== Supplied data

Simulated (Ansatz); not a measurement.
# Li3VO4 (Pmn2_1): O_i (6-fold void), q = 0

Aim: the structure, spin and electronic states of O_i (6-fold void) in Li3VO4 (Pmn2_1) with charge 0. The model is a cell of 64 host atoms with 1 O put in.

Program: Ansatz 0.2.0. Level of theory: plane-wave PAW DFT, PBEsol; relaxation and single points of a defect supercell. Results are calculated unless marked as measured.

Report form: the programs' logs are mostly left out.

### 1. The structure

====

→ Task item: Using the records above as the source, restate each line verbatim.

→ Written reply:
Simulated (Ansatz); not a measurement.
# Li3VO4 (Pmn2_1): O_i (6-fold void), q = 0

Aim: the structure, spin and electronic states of O_i (6-fold void) in Li3VO4 (Pmn2_1) with charge 0. The model is a cell of 64 host atoms with 1 O put in.

Program: Ansatz 0.2.0. Level of theory: plane-wave PAW DFT, PBEsol; relaxation and single points of a defect supercell. Results are calculated unless marked as measured.

Report form: the programs' logs are mostly left out.

### 1. The structure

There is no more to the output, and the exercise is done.